Work order: Take the records below and retype them line by line, from the first line through the one containing "Ansatz 0.2.0 |"; stop there.

Information provided START

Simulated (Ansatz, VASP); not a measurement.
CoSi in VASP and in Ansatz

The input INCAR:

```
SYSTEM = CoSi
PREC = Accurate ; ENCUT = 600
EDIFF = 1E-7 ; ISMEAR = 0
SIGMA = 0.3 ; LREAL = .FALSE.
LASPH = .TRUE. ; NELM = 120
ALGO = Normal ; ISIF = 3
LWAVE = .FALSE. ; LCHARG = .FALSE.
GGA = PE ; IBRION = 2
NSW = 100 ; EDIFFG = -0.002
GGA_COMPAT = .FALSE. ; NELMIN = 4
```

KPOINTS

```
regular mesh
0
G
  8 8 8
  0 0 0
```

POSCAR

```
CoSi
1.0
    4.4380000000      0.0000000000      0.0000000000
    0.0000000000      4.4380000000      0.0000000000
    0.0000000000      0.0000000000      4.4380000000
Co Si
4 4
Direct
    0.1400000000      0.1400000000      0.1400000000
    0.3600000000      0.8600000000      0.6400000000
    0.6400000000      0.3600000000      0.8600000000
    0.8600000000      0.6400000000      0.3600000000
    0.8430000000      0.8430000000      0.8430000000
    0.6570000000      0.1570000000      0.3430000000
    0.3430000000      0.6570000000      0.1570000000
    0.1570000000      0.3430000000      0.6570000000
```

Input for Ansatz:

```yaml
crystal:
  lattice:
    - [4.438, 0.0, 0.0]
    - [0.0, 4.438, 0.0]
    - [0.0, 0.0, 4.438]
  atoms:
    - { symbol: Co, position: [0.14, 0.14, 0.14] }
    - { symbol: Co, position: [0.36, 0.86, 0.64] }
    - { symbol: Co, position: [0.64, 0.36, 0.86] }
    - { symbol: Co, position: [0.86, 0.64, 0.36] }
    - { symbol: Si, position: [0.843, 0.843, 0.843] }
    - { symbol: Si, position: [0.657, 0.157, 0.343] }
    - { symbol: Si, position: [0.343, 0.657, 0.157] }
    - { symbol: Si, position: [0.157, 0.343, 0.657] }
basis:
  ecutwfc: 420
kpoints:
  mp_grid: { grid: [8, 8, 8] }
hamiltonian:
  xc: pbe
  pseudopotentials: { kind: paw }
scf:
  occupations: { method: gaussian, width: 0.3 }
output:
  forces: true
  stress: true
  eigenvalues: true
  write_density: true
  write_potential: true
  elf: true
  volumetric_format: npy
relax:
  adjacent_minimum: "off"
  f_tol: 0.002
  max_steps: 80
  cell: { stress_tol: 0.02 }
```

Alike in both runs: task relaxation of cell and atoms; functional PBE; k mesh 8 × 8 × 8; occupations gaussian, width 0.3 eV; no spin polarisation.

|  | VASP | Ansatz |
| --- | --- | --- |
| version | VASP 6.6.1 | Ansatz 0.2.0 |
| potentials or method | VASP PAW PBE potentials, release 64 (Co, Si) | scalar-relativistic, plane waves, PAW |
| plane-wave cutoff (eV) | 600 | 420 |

Information provided END

Reply:
Simulated (Ansatz, VASP); not a measurement.
CoSi in VASP and in Ansatz

The input INCAR:

```
SYSTEM = CoSi
PREC = Accurate ; ENCUT = 600
EDIFF = 1E-7 ; ISMEAR = 0
SIGMA = 0.3 ; LREAL = .FALSE.
LASPH = .TRUE. ; NELM = 120
ALGO = Normal ; ISIF = 3
LWAVE = .FALSE. ; LCHARG = .FALSE.
GGA = PE ; IBRION = 2
NSW = 100 ; EDIFFG = -0.002
GGA_COMPAT = .FALSE. ; NELMIN = 4
```

KPOINTS

```
regular mesh
0
G
  8 8 8
  0 0 0
```

POSCAR

```
CoSi
1.0
    4.4380000000      0.0000000000      0.0000000000
    0.0000000000      4.4380000000      0.0000000000
    0.0000000000      0.0000000000      4.4380000000
Co Si
4 4
Direct
    0.1400000000      0.1400000000      0.1400000000
    0.3600000000      0.8600000000      0.6400000000
    0.6400000000      0.3600000000      0.8600000000
    0.8600000000      0.6400000000      0.3600000000
    0.8430000000      0.8430000000      0.8430000000
    0.6570000000      0.1570000000      0.3430000000
    0.3430000000      0.6570000000      0.1570000000
    0.1570000000      0.3430000000      0.6570000000
```

Input for Ansatz:

```yaml
crystal:
  lattice:
    - [4.438, 0.0, 0.0]
    - [0.0, 4.438, 0.0]
    - [0.0, 0.0, 4.438]
  atoms:
    - { symbol: Co, position: [0.14, 0.14, 0.14] }
    - { symbol: Co, position: [0.36, 0.86, 0.64] }
    - { symbol: Co, position: [0.64, 0.36, 0.86] }
    - { symbol: Co, position: [0.86, 0.64, 0.36] }
    - { symbol: Si, position: [0.843, 0.843, 0.843] }
    - { symbol: Si, position: [0.657, 0.157, 0.343] }
    - { symbol: Si, position: [0.343, 0.657, 0.157] }
    - { symbol: Si, position: [0.157, 0.343, 0.657] }
basis:
  ecutwfc: 420
kpoints:
  mp_grid: { grid: [8, 8, 8] }
hamiltonian:
  xc: pbe
  pseudopotentials: { kind: paw }
scf:
  occupations: { method: gaussian, width: 0.3 }
output:
  forces: true
  stress: true
  eigenvalues: true
  write_density: true
  write_potential: true
  elf: true
  volumetric_format: npy
relax:
  adjacent_minimum: "off"
  f_tol: 0.002
  max_steps: 80
  cell: { stress_tol: 0.02 }
```

Alike in both runs: task relaxation of cell and atoms; functional PBE; k mesh 8 × 8 × 8; occupations gaussian, width 0.3 eV; no spin polarisation.

|  | VASP | Ansatz |
| --- | --- | --- |
| version | VASP 6.6.1 | Ansatz 0.2.0 |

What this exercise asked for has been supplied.